WORK ITEM >> What follows are records. Restate all of them word for word.

######

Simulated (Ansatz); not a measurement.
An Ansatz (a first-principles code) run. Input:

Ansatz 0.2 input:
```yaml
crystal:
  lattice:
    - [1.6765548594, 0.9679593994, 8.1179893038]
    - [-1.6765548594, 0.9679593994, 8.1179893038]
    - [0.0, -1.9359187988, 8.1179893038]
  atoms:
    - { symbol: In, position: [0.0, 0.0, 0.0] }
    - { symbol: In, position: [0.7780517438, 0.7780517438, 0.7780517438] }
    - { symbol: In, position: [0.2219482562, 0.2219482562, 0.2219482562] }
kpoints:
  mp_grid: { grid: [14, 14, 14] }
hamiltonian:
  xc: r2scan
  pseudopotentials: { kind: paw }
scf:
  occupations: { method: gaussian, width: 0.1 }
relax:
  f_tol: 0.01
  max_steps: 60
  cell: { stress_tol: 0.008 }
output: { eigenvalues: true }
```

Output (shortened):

######

TASK OUTPUT >>
Simulated (Ansatz); not a measurement.
An Ansatz (a first-principles code) run. Input:

Ansatz 0.2 input:
```yaml
crystal:
  lattice:
    - [1.6765548594, 0.9679593994, 8.1179893038]
    - [-1.6765548594, 0.9679593994, 8.1179893038]
    - [0.0, -1.9359187988, 8.1179893038]
  atoms:
    - { symbol: In, position: [0.0, 0.0, 0.0] }
    - { symbol: In, position: [0.7780517438, 0.7780517438, 0.7780517438] }
    - { symbol: In, position: [0.2219482562, 0.2219482562, 0.2219482562] }
kpoints:
  mp_grid: { grid: [14, 14, 14] }
hamiltonian:
  xc: r2scan
  pseudopotentials: { kind: paw }
scf:
  occupations: { method: gaussian, width: 0.1 }
relax:
  f_tol: 0.01
  max_steps: 60
  cell: { stress_tol: 0.008 }
output: { eigenvalues: true }
```

Output (shortened):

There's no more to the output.